## Entries supplied

[Start of section]

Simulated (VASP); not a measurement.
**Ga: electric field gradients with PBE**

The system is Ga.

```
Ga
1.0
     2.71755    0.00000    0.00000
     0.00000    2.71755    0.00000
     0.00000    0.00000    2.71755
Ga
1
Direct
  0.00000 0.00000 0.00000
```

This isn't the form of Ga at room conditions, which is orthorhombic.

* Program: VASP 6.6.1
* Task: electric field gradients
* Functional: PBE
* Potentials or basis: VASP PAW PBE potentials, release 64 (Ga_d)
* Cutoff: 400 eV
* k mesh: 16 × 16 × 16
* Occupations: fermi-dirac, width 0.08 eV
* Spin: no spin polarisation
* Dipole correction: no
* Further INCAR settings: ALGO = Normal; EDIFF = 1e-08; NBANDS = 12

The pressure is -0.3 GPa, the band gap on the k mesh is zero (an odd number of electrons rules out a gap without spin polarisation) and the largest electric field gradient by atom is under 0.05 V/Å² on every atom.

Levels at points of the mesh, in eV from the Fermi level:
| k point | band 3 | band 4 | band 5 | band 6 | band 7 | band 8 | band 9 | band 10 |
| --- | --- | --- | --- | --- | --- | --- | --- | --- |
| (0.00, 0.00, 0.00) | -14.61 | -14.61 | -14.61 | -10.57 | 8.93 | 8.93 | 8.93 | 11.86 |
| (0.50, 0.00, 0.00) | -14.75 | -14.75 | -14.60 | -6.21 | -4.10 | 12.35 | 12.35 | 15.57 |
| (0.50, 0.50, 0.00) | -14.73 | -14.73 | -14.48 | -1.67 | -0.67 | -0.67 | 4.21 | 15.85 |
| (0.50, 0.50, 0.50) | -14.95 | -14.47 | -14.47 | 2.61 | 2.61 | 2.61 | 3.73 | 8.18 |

[End of section]

## Brief
Everything from the line with "Task: electric field gradients" through the line with "4.21 | 15.85 |" should be written out exactly as it appears above, end lines included, and nothing outside that range.

## Exercise answer
* Task: electric field gradients
* Functional: PBE
* Potentials or basis: VASP PAW PBE potentials, release 64 (Ga_d)
* Cutoff: 400 eV
* k mesh: 16 × 16 × 16
* Occupations: fermi-dirac, width 0.08 eV
* Spin: no spin polarisation
* Dipole correction: no
* Further INCAR settings: ALGO = Normal; EDIFF = 1e-08; NBANDS = 12

The pressure is -0.3 GPa, the band gap on the k mesh is zero (an odd number of electrons rules out a gap without spin polarisation) and the largest electric field gradient by atom is under 0.05 V/Å² on every atom.

Levels at points of the mesh, in eV from the Fermi level:
| k point | band 3 | band 4 | band 5 | band 6 | band 7 | band 8 | band 9 | band 10 |
| --- | --- | --- | --- | --- | --- | --- | --- | --- |
| (0.00, 0.00, 0.00) | -14.61 | -14.61 | -14.61 | -10.57 | 8.93 | 8.93 | 8.93 | 11.86 |
| (0.50, 0.00, 0.00) | -14.75 | -14.75 | -14.60 | -6.21 | -4.10 | 12.35 | 12.35 | 15.57 |
| (0.50, 0.50, 0.00) | -14.73 | -14.73 | -14.48 | -1.67 | -0.67 | -0.67 | 4.21 | 15.85 |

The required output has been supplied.